Listed records:
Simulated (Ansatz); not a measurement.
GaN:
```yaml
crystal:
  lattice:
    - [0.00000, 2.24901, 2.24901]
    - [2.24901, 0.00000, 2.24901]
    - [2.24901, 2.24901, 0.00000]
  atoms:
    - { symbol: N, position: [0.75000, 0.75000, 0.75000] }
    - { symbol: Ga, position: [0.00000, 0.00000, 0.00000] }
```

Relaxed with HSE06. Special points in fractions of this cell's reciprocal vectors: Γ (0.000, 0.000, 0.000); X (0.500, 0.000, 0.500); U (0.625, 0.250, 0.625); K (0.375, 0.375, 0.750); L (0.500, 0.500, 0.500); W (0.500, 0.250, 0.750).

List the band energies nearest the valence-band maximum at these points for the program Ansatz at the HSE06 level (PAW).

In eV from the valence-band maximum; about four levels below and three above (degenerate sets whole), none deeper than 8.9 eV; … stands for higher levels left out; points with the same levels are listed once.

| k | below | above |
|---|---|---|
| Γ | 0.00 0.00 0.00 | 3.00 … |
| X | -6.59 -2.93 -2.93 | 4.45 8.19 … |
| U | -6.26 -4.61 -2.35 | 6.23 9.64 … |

Work order: Everything from the first line above up to and including the line that contains "4.45 8.19 … |" should be printed exactly; please print only that.

Task solution:
Simulated (Ansatz); not a measurement.
GaN:
```yaml
crystal:
  lattice:
    - [0.00000, 2.24901, 2.24901]
    - [2.24901, 0.00000, 2.24901]
    - [2.24901, 2.24901, 0.00000]
  atoms:
    - { symbol: N, position: [0.75000, 0.75000, 0.75000] }
    - { symbol: Ga, position: [0.00000, 0.00000, 0.00000] }
```

Relaxed with HSE06. Special points in fractions of this cell's reciprocal vectors: Γ (0.000, 0.000, 0.000); X (0.500, 0.000, 0.500); U (0.625, 0.250, 0.625); K (0.375, 0.375, 0.750); L (0.500, 0.500, 0.500); W (0.500, 0.250, 0.750).

List the band energies nearest the valence-band maximum at these points for the program Ansatz at the HSE06 level (PAW).

In eV from the valence-band maximum; about four levels below and three above (degenerate sets whole), none deeper than 8.9 eV; … stands for higher levels left out; points with the same levels are listed once.

| k | below | above |
|---|---|---|
| Γ | 0.00 0.00 0.00 | 3.00 … |
| X | -6.59 -2.93 -2.93 | 4.45 8.19 … |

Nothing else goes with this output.